▸ WORK ORDER: Nothing should differ between your answer and the records below.

···

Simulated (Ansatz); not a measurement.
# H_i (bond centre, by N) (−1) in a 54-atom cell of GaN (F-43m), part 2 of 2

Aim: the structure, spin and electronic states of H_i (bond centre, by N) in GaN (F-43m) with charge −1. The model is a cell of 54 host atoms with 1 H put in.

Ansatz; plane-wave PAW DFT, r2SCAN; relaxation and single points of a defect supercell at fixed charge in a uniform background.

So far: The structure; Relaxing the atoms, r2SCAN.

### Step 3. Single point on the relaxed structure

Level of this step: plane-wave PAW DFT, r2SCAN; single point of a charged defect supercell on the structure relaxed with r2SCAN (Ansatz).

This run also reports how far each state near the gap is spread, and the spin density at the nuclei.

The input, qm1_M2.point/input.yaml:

···

▸ RESPONSE AREA:
Simulated (Ansatz); not a measurement.
# H_i (bond centre, by N) (−1) in a 54-atom cell of GaN (F-43m), part 2 of 2

Aim: the structure, spin and electronic states of H_i (bond centre, by N) in GaN (F-43m) with charge −1. The model is a cell of 54 host atoms with 1 H put in.

Ansatz; plane-wave PAW DFT, r2SCAN; relaxation and single points of a defect supercell at fixed charge in a uniform background.

So far: The structure; Relaxing the atoms, r2SCAN.

### Step 3. Single point on the relaxed structure

Level of this step: plane-wave PAW DFT, r2SCAN; single point of a charged defect supercell on the structure relaxed with r2SCAN (Ansatz).

This run also reports how far each state near the gap is spread, and the spin density at the nuclei.

The input, qm1_M2.point/input.yaml:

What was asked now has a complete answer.